• [Requirement]: Print word for word the first line of the records below and every following line through the one containing "The input less"; print nothing else.

-------- Record set --------
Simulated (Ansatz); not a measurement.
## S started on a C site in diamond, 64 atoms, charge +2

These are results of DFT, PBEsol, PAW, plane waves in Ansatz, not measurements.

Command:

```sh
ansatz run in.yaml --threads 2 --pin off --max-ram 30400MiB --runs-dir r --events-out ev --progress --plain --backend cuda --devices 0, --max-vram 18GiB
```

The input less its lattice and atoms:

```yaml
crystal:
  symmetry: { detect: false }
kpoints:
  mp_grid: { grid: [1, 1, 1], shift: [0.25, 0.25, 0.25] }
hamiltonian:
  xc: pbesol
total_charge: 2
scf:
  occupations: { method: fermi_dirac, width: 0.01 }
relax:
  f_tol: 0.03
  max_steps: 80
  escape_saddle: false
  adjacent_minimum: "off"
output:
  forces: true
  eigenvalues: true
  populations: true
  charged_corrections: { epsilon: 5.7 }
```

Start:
--------

• [Response area]:
Simulated (Ansatz); not a measurement.
## S started on a C site in diamond, 64 atoms, charge +2

These are results of DFT, PBEsol, PAW, plane waves in Ansatz, not measurements.

Command:

```sh
ansatz run in.yaml --threads 2 --pin off --max-ram 30400MiB --runs-dir r --events-out ev --progress --plain --backend cuda --devices 0, --max-vram 18GiB
```

The input less its lattice and atoms:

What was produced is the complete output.